= = = =

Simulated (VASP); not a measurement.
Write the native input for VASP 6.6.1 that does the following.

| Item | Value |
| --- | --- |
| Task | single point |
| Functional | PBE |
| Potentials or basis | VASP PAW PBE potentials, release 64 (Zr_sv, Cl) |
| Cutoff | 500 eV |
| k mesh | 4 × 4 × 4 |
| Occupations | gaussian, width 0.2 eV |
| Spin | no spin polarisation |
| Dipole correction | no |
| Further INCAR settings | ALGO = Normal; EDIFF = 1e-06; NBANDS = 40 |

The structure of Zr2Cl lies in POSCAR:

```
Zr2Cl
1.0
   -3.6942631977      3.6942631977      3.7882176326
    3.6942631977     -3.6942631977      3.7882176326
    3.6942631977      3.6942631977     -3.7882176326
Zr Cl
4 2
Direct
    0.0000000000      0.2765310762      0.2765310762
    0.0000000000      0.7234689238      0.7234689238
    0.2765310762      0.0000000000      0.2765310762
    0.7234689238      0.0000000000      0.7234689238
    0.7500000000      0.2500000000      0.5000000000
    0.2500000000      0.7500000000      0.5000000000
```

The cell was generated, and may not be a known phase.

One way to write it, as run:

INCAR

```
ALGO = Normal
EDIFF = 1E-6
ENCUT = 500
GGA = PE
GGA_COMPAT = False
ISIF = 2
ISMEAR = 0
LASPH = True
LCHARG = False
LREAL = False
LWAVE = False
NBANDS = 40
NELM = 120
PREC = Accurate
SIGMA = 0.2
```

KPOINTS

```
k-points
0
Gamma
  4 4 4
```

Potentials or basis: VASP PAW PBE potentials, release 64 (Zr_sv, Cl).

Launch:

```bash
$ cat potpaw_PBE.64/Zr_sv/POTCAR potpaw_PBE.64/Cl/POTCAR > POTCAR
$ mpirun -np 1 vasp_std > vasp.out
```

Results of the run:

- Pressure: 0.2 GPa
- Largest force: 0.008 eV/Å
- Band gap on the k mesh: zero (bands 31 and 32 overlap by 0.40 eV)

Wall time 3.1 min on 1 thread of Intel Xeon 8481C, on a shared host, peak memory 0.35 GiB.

= = = =

The response should hold exactly the lines starting at the line with "The structure of" and ending at the line with "- Band gap on", and no other line of the material above.

The structure of Zr2Cl lies in POSCAR:

```
Zr2Cl
1.0
   -3.6942631977      3.6942631977      3.7882176326
    3.6942631977     -3.6942631977      3.7882176326
    3.6942631977      3.6942631977     -3.7882176326
Zr Cl
4 2
Direct
    0.0000000000      0.2765310762      0.2765310762
    0.0000000000      0.7234689238      0.7234689238
    0.2765310762      0.0000000000      0.2765310762
    0.7234689238      0.0000000000      0.7234689238
    0.7500000000      0.2500000000      0.5000000000
    0.2500000000      0.7500000000      0.5000000000
```

The cell was generated, and may not be a known phase.

One way to write it, as run:

INCAR

```
ALGO = Normal
EDIFF = 1E-6
ENCUT = 500
GGA = PE
GGA_COMPAT = False
ISIF = 2
ISMEAR = 0
LASPH = True
LCHARG = False
LREAL = False
LWAVE = False
NBANDS = 40
NELM = 120
PREC = Accurate
SIGMA = 0.2
```

KPOINTS

```
k-points
0
Gamma
  4 4 4
```

Potentials or basis: VASP PAW PBE potentials, release 64 (Zr_sv, Cl).

Launch:

```bash
$ cat potpaw_PBE.64/Zr_sv/POTCAR potpaw_PBE.64/Cl/POTCAR > POTCAR
$ mpirun -np 1 vasp_std > vasp.out
```

Results of the run:

- Pressure: 0.2 GPa
- Largest force: 0.008 eV/Å
- Band gap on the k mesh: zero (bands 31 and 32 overlap by 0.40 eV)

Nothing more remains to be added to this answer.